Material supplied Block Start

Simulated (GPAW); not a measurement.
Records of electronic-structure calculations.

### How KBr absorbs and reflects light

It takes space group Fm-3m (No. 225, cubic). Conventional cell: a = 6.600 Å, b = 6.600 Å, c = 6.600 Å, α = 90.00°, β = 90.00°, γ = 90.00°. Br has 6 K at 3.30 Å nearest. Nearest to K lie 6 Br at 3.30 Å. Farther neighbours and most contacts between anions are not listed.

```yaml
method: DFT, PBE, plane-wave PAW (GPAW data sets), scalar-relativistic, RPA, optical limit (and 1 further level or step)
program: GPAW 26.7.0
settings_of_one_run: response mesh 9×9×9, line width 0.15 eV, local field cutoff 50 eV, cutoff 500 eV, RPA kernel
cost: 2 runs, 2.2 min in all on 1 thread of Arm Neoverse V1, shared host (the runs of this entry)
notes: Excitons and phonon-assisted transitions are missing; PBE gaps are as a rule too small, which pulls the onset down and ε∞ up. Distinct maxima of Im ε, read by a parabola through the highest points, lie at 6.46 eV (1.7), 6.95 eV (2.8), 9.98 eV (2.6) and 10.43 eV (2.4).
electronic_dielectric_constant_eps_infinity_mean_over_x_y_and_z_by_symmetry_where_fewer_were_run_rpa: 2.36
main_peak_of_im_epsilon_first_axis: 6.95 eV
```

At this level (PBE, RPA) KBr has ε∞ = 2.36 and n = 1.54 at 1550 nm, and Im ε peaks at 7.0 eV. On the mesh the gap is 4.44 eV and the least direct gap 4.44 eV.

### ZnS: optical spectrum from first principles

Material supplied Block End

● **Action item**
In the listing above, locate the line containing "It takes space" and the line containing "At this level". Transcribe those two lines and everything between them, exactly as written.

● **Task answer**
It takes space group Fm-3m (No. 225, cubic). Conventional cell: a = 6.600 Å, b = 6.600 Å, c = 6.600 Å, α = 90.00°, β = 90.00°, γ = 90.00°. Br has 6 K at 3.30 Å nearest. Nearest to K lie 6 Br at 3.30 Å. Farther neighbours and most contacts between anions are not listed.

```yaml
method: DFT, PBE, plane-wave PAW (GPAW data sets), scalar-relativistic, RPA, optical limit (and 1 further level or step)
program: GPAW 26.7.0
settings_of_one_run: response mesh 9×9×9, line width 0.15 eV, local field cutoff 50 eV, cutoff 500 eV, RPA kernel
cost: 2 runs, 2.2 min in all on 1 thread of Arm Neoverse V1, shared host (the runs of this entry)
notes: Excitons and phonon-assisted transitions are missing; PBE gaps are as a rule too small, which pulls the onset down and ε∞ up. Distinct maxima of Im ε, read by a parabola through the highest points, lie at 6.46 eV (1.7), 6.95 eV (2.8), 9.98 eV (2.6) and 10.43 eV (2.4).
electronic_dielectric_constant_eps_infinity_mean_over_x_y_and_z_by_symmetry_where_fewer_were_run_rpa: 2.36
main_peak_of_im_epsilon_first_axis: 6.95 eV
```

At this level (PBE, RPA) KBr has ε∞ = 2.36 and n = 1.54 at 1550 nm, and Im ε peaks at 7.0 eV. On the mesh the gap is 4.44 eV and the least direct gap 4.44 eV.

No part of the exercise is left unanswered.